Given records ::
####

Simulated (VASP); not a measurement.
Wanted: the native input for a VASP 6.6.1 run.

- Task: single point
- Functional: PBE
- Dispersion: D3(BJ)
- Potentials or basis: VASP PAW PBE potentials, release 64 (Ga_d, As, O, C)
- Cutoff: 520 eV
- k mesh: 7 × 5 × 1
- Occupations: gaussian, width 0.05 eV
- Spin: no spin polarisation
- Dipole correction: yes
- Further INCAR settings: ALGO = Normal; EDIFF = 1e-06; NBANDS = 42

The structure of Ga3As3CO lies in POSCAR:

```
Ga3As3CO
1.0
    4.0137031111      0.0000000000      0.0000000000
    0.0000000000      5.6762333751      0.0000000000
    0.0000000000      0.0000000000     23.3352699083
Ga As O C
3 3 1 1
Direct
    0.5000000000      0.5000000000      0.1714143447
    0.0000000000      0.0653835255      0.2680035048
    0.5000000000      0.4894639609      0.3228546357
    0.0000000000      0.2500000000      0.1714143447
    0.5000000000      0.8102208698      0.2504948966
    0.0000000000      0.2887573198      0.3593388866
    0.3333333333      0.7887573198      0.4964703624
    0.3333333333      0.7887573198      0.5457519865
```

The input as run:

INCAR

####

Work request ::
After locating the line with "- Further INCAR" in the material above, return it and each line after it exactly, ending at the line with "The input as".

Your solution ::
- Further INCAR settings: ALGO = Normal; EDIFF = 1e-06; NBANDS = 42

The structure of Ga3As3CO lies in POSCAR:

```
Ga3As3CO
1.0
    4.0137031111      0.0000000000      0.0000000000
    0.0000000000      5.6762333751      0.0000000000
    0.0000000000      0.0000000000     23.3352699083
Ga As O C
3 3 1 1
Direct
    0.5000000000      0.5000000000      0.1714143447
    0.0000000000      0.0653835255      0.2680035048
    0.5000000000      0.4894639609      0.3228546357
    0.0000000000      0.2500000000      0.1714143447
    0.5000000000      0.8102208698      0.2504948966
    0.0000000000      0.2887573198      0.3593388866
    0.3333333333      0.7887573198      0.4964703624
    0.3333333333      0.7887573198      0.5457519865
```

The input as run:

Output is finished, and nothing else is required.